REQUIREMENT: The required output is the whole listing below, unchanged.

INFORMATION PROVIDED:
══════════

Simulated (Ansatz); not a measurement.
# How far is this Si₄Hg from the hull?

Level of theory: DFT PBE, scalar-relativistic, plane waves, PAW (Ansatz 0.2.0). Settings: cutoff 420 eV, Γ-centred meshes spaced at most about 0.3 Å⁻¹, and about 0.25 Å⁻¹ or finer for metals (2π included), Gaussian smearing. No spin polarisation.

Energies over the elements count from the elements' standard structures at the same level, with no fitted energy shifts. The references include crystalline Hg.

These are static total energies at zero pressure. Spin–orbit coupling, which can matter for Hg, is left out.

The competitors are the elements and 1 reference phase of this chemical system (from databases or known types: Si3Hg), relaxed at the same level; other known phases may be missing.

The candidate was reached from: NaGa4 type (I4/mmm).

══════════

TASK SOLUTION:
Simulated (Ansatz); not a measurement.
# How far is this Si₄Hg from the hull?

Level of theory: DFT PBE, scalar-relativistic, plane waves, PAW (Ansatz 0.2.0). Settings: cutoff 420 eV, Γ-centred meshes spaced at most about 0.3 Å⁻¹, and about 0.25 Å⁻¹ or finer for metals (2π included), Gaussian smearing. No spin polarisation.

Energies over the elements count from the elements' standard structures at the same level, with no fitted energy shifts. The references include crystalline Hg.

These are static total energies at zero pressure. Spin–orbit coupling, which can matter for Hg, is left out.

The competitors are the elements and 1 reference phase of this chemical system (from databases or known types: Si3Hg), relaxed at the same level; other known phases may be missing.

The candidate was reached from: NaGa4 type (I4/mmm).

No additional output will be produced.